_WORK REQUEST_
Your task is to retype each line of the data below exactly.

◆ ◆ ◆ ◆ ◆ ◆ ◆

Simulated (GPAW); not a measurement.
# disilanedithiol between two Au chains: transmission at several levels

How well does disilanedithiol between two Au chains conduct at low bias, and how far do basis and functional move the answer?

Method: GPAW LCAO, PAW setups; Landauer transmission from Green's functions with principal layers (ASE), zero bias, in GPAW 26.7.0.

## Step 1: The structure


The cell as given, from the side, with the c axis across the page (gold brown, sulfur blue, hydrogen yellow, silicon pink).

◆ ◆ ◆ ◆ ◆ ◆ ◆

_EXERCISE RESPONSE_
Simulated (GPAW); not a measurement.
# disilanedithiol between two Au chains: transmission at several levels

How well does disilanedithiol between two Au chains conduct at low bias, and how far do basis and functional move the answer?

Method: GPAW LCAO, PAW setups; Landauer transmission from Green's functions with principal layers (ASE), zero bias, in GPAW 26.7.0.

## Step 1: The structure


The cell as given, from the side, with the c axis across the page (gold brown, sulfur blue, hydrogen yellow, silicon pink).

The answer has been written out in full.